Requirement> All of the entries below need to be repeated exactly.

Supplied information>
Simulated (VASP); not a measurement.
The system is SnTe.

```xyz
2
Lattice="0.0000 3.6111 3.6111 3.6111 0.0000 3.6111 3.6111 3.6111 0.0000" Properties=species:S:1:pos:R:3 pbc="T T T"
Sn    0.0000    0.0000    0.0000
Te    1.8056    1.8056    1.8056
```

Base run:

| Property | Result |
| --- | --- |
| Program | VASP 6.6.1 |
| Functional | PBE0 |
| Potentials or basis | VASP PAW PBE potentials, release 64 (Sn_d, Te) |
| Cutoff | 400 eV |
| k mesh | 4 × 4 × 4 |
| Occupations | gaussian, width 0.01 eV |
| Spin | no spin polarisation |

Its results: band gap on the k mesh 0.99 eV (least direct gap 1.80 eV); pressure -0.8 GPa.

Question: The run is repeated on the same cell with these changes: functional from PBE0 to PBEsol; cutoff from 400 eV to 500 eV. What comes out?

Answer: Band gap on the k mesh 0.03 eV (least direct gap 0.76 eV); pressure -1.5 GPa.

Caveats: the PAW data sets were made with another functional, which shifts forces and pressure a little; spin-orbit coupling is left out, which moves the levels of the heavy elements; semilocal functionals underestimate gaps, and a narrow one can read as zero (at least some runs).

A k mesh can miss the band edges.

Task solution>
Simulated (VASP); not a measurement.
The system is SnTe.

```xyz
2
Lattice="0.0000 3.6111 3.6111 3.6111 0.0000 3.6111 3.6111 3.6111 0.0000" Properties=species:S:1:pos:R:3 pbc="T T T"
Sn    0.0000    0.0000    0.0000
Te    1.8056    1.8056    1.8056
```

Base run:

| Property | Result |
| --- | --- |
| Program | VASP 6.6.1 |
| Functional | PBE0 |
| Potentials or basis | VASP PAW PBE potentials, release 64 (Sn_d, Te) |
| Cutoff | 400 eV |
| k mesh | 4 × 4 × 4 |
| Occupations | gaussian, width 0.01 eV |
| Spin | no spin polarisation |

Its results: band gap on the k mesh 0.99 eV (least direct gap 1.80 eV); pressure -0.8 GPa.

Question: The run is repeated on the same cell with these changes: functional from PBE0 to PBEsol; cutoff from 400 eV to 500 eV. What comes out?

Answer: Band gap on the k mesh 0.03 eV (least direct gap 0.76 eV); pressure -1.5 GPa.

Caveats: the PAW data sets were made with another functional, which shifts forces and pressure a little; spin-orbit coupling is left out, which moves the levels of the heavy elements; semilocal functionals underestimate gaps, and a narrow one can read as zero (at least some runs).

A k mesh can miss the band edges.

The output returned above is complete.